◆ ACTION ITEM: Please quote exactly the opening lines of the data, from the first line to the one where "Simulated single-crystal data" appears.

+++ EXTRACTED ENTRIES
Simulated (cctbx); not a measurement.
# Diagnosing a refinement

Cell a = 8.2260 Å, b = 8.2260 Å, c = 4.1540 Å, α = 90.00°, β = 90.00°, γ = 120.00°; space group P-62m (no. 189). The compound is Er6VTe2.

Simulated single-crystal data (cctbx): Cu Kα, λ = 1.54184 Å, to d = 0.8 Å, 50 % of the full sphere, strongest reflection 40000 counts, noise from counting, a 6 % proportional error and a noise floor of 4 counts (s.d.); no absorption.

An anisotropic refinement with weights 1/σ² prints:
++++++

◆ EXPECTED ANSWER:
Simulated (cctbx); not a measurement.
# Diagnosing a refinement

Cell a = 8.2260 Å, b = 8.2260 Å, c = 4.1540 Å, α = 90.00°, β = 90.00°, γ = 120.00°; space group P-62m (no. 189). The compound is Er6VTe2.

Simulated single-crystal data (cctbx): Cu Kα, λ = 1.54184 Å, to d = 0.8 Å, 50 % of the full sphere, strongest reflection 40000 counts, noise from counting, a 6 % proportional error and a noise floor of 4 counts (s.d.); no absorption.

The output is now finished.